——
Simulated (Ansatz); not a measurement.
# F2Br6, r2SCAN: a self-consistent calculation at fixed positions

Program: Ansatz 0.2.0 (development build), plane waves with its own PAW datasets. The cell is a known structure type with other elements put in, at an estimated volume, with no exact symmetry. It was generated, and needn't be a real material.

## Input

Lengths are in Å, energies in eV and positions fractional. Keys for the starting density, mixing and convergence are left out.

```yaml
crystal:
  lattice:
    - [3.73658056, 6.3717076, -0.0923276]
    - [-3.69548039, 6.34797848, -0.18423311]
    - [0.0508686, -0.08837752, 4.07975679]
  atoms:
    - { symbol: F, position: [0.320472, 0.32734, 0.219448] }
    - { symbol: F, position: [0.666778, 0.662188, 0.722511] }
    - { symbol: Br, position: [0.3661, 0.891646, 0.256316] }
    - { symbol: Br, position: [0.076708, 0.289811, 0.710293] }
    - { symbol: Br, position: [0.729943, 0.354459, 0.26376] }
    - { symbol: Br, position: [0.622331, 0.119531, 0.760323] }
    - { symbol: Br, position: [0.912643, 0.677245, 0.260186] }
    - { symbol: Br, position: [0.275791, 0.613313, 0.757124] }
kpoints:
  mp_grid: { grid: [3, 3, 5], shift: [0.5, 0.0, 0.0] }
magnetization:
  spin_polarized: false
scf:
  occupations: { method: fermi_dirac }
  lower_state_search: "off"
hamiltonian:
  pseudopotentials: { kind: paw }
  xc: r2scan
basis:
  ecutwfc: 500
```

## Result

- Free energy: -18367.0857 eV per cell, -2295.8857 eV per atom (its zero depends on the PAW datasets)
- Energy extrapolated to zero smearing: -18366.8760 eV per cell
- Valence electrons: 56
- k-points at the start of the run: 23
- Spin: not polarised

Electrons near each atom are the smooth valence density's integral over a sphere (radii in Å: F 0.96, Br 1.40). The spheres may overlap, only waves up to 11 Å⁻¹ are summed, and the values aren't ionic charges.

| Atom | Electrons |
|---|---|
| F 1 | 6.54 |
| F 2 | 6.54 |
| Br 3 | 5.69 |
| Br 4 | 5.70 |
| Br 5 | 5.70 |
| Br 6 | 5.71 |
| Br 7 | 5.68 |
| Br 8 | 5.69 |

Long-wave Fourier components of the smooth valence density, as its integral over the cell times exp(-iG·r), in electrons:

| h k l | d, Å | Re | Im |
——

**Activity**.
With the line holding "Br 8 | 5.69 |" as the first and the line holding "Long-wave Fourier components" as the last, set down that range of the entries above exactly, and nothing else.

**Exercise output**.
| Br 8 | 5.69 |

Long-wave Fourier components of the smooth valence density, as its integral over the cell times exp(-iG·r), in electrons:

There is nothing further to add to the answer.